• Data:

━━━━━━━━━━━━━━━━

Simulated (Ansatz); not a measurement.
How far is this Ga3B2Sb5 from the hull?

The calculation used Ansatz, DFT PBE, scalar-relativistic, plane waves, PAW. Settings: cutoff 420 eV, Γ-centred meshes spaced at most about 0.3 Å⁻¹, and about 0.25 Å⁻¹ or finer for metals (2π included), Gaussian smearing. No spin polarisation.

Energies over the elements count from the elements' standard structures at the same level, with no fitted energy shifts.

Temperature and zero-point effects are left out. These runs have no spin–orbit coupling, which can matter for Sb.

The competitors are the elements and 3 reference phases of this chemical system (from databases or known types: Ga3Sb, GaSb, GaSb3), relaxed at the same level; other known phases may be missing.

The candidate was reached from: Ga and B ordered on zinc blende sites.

━━━━━━━━━━━━━━━━

• Task item: Your task is to reproduce all the records above exactly as they appear.

• Result:
Simulated (Ansatz); not a measurement.
How far is this Ga3B2Sb5 from the hull?

The calculation used Ansatz, DFT PBE, scalar-relativistic, plane waves, PAW. Settings: cutoff 420 eV, Γ-centred meshes spaced at most about 0.3 Å⁻¹, and about 0.25 Å⁻¹ or finer for metals (2π included), Gaussian smearing. No spin polarisation.

Energies over the elements count from the elements' standard structures at the same level, with no fitted energy shifts.

Temperature and zero-point effects are left out. These runs have no spin–orbit coupling, which can matter for Sb.

The competitors are the elements and 3 reference phases of this chemical system (from databases or known types: Ga3Sb, GaSb, GaSb3), relaxed at the same level; other known phases may be missing.

The candidate was reached from: Ga and B ordered on zinc blende sites.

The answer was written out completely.